▶ [ASSIGNED TASK]: Nothing outside the stretch is wanted. Repeat exactly the lines of the listing below from the one that contains "Conditions: 30 keV" through the one that contains "Q: How do the", both ends included.

(DATASET EXCERPTS)
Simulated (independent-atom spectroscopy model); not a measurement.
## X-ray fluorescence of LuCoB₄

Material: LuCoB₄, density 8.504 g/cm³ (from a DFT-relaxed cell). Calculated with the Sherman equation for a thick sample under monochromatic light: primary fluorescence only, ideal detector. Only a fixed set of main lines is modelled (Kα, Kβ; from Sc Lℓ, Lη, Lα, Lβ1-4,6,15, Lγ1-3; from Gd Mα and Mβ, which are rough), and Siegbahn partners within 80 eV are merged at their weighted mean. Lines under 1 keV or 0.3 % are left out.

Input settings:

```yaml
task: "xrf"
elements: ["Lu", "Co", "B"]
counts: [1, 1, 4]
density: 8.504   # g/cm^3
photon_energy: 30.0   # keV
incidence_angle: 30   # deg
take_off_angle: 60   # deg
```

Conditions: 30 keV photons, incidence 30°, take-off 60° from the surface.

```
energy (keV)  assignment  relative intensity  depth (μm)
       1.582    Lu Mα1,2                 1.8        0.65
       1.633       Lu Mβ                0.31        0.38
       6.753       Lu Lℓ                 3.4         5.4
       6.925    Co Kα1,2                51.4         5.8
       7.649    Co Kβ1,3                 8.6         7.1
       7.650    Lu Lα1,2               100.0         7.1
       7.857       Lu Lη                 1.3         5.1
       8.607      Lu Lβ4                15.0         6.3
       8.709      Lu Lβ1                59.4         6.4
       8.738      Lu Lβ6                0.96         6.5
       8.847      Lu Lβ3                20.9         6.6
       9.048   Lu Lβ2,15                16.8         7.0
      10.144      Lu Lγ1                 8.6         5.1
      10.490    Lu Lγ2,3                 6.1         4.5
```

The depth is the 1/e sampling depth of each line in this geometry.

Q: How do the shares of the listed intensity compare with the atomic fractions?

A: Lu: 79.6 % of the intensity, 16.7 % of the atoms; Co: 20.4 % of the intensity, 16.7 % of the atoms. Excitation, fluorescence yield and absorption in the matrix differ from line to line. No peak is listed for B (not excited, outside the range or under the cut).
(End DATASET EXCERPTS)

▶ [RESPONSE]:
Conditions: 30 keV photons, incidence 30°, take-off 60° from the surface.

```
energy (keV)  assignment  relative intensity  depth (μm)
       1.582    Lu Mα1,2                 1.8        0.65
       1.633       Lu Mβ                0.31        0.38
       6.753       Lu Lℓ                 3.4         5.4
       6.925    Co Kα1,2                51.4         5.8
       7.649    Co Kβ1,3                 8.6         7.1
       7.650    Lu Lα1,2               100.0         7.1
       7.857       Lu Lη                 1.3         5.1
       8.607      Lu Lβ4                15.0         6.3
       8.709      Lu Lβ1                59.4         6.4
       8.738      Lu Lβ6                0.96         6.5
       8.847      Lu Lβ3                20.9         6.6
       9.048   Lu Lβ2,15                16.8         7.0
      10.144      Lu Lγ1                 8.6         5.1
      10.490    Lu Lγ2,3                 6.1         4.5
```

The depth is the 1/e sampling depth of each line in this geometry.

Q: How do the shares of the listed intensity compare with the atomic fractions?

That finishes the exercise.